■ **DATA RECORDS**:
━━━━━━━━━━

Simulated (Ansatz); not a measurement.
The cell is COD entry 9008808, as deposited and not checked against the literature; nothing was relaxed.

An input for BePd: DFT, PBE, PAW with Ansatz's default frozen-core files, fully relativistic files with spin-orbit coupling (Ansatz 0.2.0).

━━━━━━━━━━

■ **WORK ORDER**: In the answer, give the lines from the first line of the data through the line with "The cell is", exactly as they appear and with no additions.

■ **ANSWER SECTION**:
Simulated (Ansatz); not a measurement.
The cell is COD entry 9008808, as deposited and not checked against the literature; nothing was relaxed.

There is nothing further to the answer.